──────────────────────────────

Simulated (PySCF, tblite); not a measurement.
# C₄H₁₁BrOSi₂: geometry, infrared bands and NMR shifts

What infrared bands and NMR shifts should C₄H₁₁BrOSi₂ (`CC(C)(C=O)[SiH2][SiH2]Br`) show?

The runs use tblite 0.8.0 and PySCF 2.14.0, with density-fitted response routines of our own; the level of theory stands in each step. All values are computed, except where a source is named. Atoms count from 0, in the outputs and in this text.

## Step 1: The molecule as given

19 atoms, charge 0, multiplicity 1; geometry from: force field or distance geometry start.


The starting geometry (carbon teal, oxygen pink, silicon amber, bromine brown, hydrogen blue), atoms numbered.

──────────────────────────────

• TASK ITEM: Character for character, reproduce all of the lines above.

• RESPONSE:
Simulated (PySCF, tblite); not a measurement.
# C₄H₁₁BrOSi₂: geometry, infrared bands and NMR shifts

What infrared bands and NMR shifts should C₄H₁₁BrOSi₂ (`CC(C)(C=O)[SiH2][SiH2]Br`) show?

The runs use tblite 0.8.0 and PySCF 2.14.0, with density-fitted response routines of our own; the level of theory stands in each step. All values are computed, except where a source is named. Atoms count from 0, in the outputs and in this text.

## Step 1: The molecule as given

19 atoms, charge 0, multiplicity 1; geometry from: force field or distance geometry start.


The starting geometry (carbon teal, oxygen pink, silicon amber, bromine brown, hydrogen blue), atoms numbered.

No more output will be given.